## [Dataset content]
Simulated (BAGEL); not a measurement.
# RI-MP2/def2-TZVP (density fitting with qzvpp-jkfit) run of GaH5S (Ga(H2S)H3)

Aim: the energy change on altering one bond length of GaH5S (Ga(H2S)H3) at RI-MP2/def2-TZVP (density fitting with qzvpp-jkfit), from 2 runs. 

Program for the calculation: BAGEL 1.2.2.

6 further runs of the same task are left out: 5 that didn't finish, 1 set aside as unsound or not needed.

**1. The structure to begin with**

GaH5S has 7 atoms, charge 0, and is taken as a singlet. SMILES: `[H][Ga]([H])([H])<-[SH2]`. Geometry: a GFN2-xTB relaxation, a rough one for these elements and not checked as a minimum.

## [Assignment]
Among the lines above, repeat exactly those from the line with "Program for the calculation: BAGEL 1.2.2." to the line with "to begin with**", counting both ends.

## [Task output]
Program for the calculation: BAGEL 1.2.2.

6 further runs of the same task are left out: 5 that didn't finish, 1 set aside as unsound or not needed.

**1. The structure to begin with**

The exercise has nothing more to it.